======== Provided information ========
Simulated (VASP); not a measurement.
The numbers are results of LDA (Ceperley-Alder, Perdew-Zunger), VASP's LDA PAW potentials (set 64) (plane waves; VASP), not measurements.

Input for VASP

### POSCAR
========

Reproduce the data exactly. Keep every line intact.

Simulated (VASP); not a measurement.
The numbers are results of LDA (Ceperley-Alder, Perdew-Zunger), VASP's LDA PAW potentials (set 64) (plane waves; VASP), not measurements.

Input for VASP

### POSCAR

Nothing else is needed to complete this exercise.